§ Source material
-=-=-=-=-

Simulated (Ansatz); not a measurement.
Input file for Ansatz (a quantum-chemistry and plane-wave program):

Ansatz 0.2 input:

-=-=-=-=-

§ Action item
Your job is to write out the data exactly as it stands.

§ Your response
Simulated (Ansatz); not a measurement.
Input file for Ansatz (a quantum-chemistry and plane-wave program):

Ansatz 0.2 input:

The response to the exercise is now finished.